--------------------

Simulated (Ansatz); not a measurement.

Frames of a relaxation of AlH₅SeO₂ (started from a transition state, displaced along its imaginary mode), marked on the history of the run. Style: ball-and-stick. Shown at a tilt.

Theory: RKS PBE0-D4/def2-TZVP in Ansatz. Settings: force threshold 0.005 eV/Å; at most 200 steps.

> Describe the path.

--------------------

• _Requirement_:
Retype the entries exactly, including every line.

• _Task result_:
Simulated (Ansatz); not a measurement.

Frames of a relaxation of AlH₅SeO₂ (started from a transition state, displaced along its imaginary mode), marked on the history of the run. Style: ball-and-stick. Shown at a tilt.

Theory: RKS PBE0-D4/def2-TZVP in Ansatz. Settings: force threshold 0.005 eV/Å; at most 200 steps.

> Describe the path.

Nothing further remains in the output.